WORK TASK
Only the lines from the top of the material through the line containing "# BaTe2NiO5, PBE: a" should be restated, each one exactly.

(RECORD SET)
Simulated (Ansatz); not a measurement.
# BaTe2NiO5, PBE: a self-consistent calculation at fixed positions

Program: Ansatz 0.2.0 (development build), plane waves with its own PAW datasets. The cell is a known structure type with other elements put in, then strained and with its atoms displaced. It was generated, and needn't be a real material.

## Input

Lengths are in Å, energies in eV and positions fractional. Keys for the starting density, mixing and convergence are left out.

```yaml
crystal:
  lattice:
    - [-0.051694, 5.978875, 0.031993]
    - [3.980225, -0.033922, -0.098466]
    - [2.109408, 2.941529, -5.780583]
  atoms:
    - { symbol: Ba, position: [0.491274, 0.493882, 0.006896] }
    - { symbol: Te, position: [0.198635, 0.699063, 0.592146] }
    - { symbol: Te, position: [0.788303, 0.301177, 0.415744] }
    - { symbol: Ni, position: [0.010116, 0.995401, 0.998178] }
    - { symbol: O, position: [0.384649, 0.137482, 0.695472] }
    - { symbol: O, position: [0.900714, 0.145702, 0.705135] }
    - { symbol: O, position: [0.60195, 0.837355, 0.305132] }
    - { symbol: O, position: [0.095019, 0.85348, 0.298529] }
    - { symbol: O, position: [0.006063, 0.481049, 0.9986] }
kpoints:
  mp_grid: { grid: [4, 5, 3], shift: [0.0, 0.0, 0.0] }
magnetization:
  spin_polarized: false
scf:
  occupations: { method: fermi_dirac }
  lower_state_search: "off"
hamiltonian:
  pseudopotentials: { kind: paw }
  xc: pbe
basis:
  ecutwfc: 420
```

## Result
(End RECORD SET)

TASK RESPONSE
Simulated (Ansatz); not a measurement.
# BaTe2NiO5, PBE: a self-consistent calculation at fixed positions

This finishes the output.